* **REQUIREMENT**
Restate, word for word, the lines from the opening line of the data through the line containing "none | 2.5 | - |", both included, and nothing else.

* **RECORDED INFORMATION**
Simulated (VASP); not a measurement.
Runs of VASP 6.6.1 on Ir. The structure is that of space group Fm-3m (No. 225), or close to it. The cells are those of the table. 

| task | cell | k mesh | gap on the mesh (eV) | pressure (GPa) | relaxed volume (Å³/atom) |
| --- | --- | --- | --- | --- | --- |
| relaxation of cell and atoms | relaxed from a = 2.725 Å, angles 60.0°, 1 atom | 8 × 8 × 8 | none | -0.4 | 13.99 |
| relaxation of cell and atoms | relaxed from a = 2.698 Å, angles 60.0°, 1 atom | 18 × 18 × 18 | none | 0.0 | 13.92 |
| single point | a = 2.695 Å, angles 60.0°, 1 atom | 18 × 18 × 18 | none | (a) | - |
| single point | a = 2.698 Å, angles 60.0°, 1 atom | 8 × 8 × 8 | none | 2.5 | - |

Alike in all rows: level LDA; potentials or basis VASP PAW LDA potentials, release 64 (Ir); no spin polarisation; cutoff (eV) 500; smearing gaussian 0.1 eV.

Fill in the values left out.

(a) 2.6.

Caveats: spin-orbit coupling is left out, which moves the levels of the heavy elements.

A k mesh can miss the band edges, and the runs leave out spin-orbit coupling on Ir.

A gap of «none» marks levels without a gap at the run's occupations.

* **EXERCISE SOLUTION**
Simulated (VASP); not a measurement.
Runs of VASP 6.6.1 on Ir. The structure is that of space group Fm-3m (No. 225), or close to it. The cells are those of the table. 

| task | cell | k mesh | gap on the mesh (eV) | pressure (GPa) | relaxed volume (Å³/atom) |
| --- | --- | --- | --- | --- | --- |
| relaxation of cell and atoms | relaxed from a = 2.725 Å, angles 60.0°, 1 atom | 8 × 8 × 8 | none | -0.4 | 13.99 |
| relaxation of cell and atoms | relaxed from a = 2.698 Å, angles 60.0°, 1 atom | 18 × 18 × 18 | none | 0.0 | 13.92 |
| single point | a = 2.695 Å, angles 60.0°, 1 atom | 18 × 18 × 18 | none | (a) | - |
| single point | a = 2.698 Å, angles 60.0°, 1 atom | 8 × 8 × 8 | none | 2.5 | - |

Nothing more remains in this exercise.